* WORK ITEM *
From the first line of the entries below, reproduce everything exactly through the line with "All numbers are", and nothing more.

* ENTRIES SUPPLIED *
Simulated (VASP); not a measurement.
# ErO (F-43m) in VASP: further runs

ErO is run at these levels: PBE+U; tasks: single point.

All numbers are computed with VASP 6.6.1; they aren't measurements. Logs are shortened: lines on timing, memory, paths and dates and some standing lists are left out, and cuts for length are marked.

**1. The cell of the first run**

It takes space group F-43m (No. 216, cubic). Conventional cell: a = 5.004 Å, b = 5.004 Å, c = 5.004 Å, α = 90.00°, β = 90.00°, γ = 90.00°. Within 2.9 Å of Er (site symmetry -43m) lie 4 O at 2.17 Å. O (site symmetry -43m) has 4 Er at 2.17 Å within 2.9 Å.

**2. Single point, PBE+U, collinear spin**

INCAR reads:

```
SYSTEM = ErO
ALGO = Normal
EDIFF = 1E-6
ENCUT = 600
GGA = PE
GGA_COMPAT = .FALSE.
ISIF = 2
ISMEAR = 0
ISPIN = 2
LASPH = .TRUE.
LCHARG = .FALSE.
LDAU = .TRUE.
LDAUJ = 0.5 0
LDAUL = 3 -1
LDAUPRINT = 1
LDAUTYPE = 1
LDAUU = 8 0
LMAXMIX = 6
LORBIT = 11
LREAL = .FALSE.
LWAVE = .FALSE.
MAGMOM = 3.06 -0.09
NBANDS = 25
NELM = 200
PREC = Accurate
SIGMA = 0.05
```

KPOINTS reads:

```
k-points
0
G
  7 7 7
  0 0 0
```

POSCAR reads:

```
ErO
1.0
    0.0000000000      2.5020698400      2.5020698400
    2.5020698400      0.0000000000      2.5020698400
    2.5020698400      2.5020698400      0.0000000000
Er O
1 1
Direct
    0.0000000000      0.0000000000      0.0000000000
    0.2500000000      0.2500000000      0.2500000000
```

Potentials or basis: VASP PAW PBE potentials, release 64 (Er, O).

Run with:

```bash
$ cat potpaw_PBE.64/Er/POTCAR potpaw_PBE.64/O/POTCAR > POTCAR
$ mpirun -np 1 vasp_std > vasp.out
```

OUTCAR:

* EXPECTED ANSWER *
Simulated (VASP); not a measurement.
# ErO (F-43m) in VASP: further runs

ErO is run at these levels: PBE+U; tasks: single point.

All numbers are computed with VASP 6.6.1; they aren't measurements. Logs are shortened: lines on timing, memory, paths and dates and some standing lists are left out, and cuts for length are marked.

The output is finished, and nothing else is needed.